_Extracted entries:_
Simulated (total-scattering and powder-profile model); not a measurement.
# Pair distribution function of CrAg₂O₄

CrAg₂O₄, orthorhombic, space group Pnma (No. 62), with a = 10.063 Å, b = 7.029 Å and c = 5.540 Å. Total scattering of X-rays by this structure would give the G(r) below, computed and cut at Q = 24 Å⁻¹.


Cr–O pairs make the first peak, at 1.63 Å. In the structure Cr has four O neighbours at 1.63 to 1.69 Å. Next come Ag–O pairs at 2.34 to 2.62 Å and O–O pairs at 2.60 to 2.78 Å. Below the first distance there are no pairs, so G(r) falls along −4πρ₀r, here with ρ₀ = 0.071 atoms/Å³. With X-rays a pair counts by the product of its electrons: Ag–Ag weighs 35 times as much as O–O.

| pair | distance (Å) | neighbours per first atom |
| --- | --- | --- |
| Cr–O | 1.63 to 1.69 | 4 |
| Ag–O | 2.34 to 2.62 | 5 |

_Work instruction:_ Write out every entry again, exactly as it appears.

_Response area:_
Simulated (total-scattering and powder-profile model); not a measurement.
# Pair distribution function of CrAg₂O₄

CrAg₂O₄, orthorhombic, space group Pnma (No. 62), with a = 10.063 Å, b = 7.029 Å and c = 5.540 Å. Total scattering of X-rays by this structure would give the G(r) below, computed and cut at Q = 24 Å⁻¹.


Cr–O pairs make the first peak, at 1.63 Å. In the structure Cr has four O neighbours at 1.63 to 1.69 Å. Next come Ag–O pairs at 2.34 to 2.62 Å and O–O pairs at 2.60 to 2.78 Å. Below the first distance there are no pairs, so G(r) falls along −4πρ₀r, here with ρ₀ = 0.071 atoms/Å³. With X-rays a pair counts by the product of its electrons: Ag–Ag weighs 35 times as much as O–O.

| pair | distance (Å) | neighbours per first atom |
| --- | --- | --- |
| Cr–O | 1.63 to 1.69 | 4 |
| Ag–O | 2.34 to 2.62 | 5 |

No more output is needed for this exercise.